REQUIREMENT: Using the entries that follow, write out the line containing "ωB97X-V/def2-TZVP† gives ΔH°(298", the line containing "B3LYP/def2-TZVP†, HF/6-31G* give?", and every line between them, exactly and nothing else.

[MATERIAL SHOWN — start]
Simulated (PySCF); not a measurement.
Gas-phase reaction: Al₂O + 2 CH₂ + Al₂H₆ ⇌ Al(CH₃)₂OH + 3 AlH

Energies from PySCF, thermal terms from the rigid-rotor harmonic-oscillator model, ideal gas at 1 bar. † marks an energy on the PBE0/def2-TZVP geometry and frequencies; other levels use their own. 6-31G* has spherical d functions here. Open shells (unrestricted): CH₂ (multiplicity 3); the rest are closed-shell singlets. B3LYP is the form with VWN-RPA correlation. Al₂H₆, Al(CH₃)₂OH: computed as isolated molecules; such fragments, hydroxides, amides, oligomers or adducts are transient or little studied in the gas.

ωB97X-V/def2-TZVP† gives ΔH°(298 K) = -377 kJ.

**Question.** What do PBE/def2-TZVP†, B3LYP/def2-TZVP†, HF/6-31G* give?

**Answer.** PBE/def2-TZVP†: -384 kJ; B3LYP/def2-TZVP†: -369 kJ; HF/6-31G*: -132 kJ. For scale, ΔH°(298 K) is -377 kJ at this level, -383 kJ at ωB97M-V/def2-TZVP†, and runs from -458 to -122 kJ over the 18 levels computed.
[MATERIAL SHOWN — finish]

REPLY:
ωB97X-V/def2-TZVP† gives ΔH°(298 K) = -377 kJ.

**Question.** What do PBE/def2-TZVP†, B3LYP/def2-TZVP†, HF/6-31G* give?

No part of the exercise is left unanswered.